Exercise:
The first line of the data below and every line after it, through the one with "Charge states of", must be transcribed without change.

Entries supplied:
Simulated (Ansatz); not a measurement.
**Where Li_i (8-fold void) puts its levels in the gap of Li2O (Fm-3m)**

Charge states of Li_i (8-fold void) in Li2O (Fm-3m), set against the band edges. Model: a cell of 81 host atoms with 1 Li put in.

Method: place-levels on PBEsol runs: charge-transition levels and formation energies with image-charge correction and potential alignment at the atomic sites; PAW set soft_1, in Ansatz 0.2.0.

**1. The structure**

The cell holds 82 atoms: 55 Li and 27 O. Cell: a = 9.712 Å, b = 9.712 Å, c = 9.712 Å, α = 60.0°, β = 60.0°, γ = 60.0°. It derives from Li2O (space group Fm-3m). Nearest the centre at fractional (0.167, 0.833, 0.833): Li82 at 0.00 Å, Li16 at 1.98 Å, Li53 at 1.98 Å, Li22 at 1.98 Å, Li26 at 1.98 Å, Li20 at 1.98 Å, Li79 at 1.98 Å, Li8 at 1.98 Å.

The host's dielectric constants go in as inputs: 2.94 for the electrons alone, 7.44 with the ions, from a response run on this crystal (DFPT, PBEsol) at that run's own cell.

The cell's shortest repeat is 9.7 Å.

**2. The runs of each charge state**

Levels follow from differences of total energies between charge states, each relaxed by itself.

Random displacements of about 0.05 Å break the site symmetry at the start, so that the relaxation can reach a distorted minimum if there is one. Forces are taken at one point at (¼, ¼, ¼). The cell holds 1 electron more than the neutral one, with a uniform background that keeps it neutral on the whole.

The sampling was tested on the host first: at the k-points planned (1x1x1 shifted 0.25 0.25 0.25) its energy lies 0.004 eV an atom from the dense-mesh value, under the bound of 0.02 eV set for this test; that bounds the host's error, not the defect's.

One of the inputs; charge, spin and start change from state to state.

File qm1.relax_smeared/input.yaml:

Reply:
Simulated (Ansatz); not a measurement.
**Where Li_i (8-fold void) puts its levels in the gap of Li2O (Fm-3m)**

Charge states of Li_i (8-fold void) in Li2O (Fm-3m), set against the band edges. Model: a cell of 81 host atoms with 1 Li put in.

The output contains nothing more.